REQUIRED ACTION —
Some entries follow. Reproduce exactly the lines starting at the one with "Free energy against" and stopping after the one with "The cell before".

DATASET ENTRIES —
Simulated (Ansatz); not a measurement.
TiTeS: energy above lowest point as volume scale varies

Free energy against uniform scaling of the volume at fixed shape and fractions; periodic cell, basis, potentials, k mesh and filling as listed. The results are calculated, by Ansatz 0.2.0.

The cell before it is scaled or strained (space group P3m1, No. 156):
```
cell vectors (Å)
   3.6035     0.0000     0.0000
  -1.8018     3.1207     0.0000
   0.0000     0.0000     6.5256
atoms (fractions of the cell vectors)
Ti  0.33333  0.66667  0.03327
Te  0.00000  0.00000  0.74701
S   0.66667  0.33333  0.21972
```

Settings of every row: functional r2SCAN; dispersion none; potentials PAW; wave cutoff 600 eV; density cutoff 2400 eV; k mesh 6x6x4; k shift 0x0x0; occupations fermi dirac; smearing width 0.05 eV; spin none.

TASK RESULT —
Free energy against uniform scaling of the volume at fixed shape and fractions; periodic cell, basis, potentials, k mesh and filling as listed. The results are calculated, by Ansatz 0.2.0.

The cell before it is scaled or strained (space group P3m1, No. 156):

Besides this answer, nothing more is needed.